= Supplied records =
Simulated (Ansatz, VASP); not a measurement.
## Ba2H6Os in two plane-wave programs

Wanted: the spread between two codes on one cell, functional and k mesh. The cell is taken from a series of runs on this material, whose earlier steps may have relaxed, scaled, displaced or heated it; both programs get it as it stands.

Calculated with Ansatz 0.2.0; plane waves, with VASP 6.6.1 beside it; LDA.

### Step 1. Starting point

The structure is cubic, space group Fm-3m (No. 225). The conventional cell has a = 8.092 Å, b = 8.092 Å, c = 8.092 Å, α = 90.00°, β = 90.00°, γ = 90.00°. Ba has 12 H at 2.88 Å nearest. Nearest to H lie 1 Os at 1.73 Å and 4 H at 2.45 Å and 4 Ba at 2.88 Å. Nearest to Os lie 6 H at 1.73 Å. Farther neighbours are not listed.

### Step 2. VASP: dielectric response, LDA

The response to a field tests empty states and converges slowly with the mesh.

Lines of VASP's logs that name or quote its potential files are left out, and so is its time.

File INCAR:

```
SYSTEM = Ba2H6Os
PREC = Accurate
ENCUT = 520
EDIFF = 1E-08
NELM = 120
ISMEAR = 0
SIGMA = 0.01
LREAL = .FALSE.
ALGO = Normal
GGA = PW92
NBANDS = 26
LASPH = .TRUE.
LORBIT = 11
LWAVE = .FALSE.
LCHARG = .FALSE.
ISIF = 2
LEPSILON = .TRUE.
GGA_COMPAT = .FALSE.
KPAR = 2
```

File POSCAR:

= Work order =
What is needed here is an exact copy of all the entries.

= Problem solution =
Simulated (Ansatz, VASP); not a measurement.
## Ba2H6Os in two plane-wave programs

Wanted: the spread between two codes on one cell, functional and k mesh. The cell is taken from a series of runs on this material, whose earlier steps may have relaxed, scaled, displaced or heated it; both programs get it as it stands.

Calculated with Ansatz 0.2.0; plane waves, with VASP 6.6.1 beside it; LDA.

### Step 1. Starting point

The structure is cubic, space group Fm-3m (No. 225). The conventional cell has a = 8.092 Å, b = 8.092 Å, c = 8.092 Å, α = 90.00°, β = 90.00°, γ = 90.00°. Ba has 12 H at 2.88 Å nearest. Nearest to H lie 1 Os at 1.73 Å and 4 H at 2.45 Å and 4 Ba at 2.88 Å. Nearest to Os lie 6 H at 1.73 Å. Farther neighbours are not listed.

### Step 2. VASP: dielectric response, LDA

The response to a field tests empty states and converges slowly with the mesh.

Lines of VASP's logs that name or quote its potential files are left out, and so is its time.

File INCAR:

```
SYSTEM = Ba2H6Os
PREC = Accurate
ENCUT = 520
EDIFF = 1E-08
NELM = 120
ISMEAR = 0
SIGMA = 0.01
LREAL = .FALSE.
ALGO = Normal
GGA = PW92
NBANDS = 26
LASPH = .TRUE.
LORBIT = 11
LWAVE = .FALSE.
LCHARG = .FALSE.
ISIF = 2
LEPSILON = .TRUE.
GGA_COMPAT = .FALSE.
KPAR = 2
```

File POSCAR:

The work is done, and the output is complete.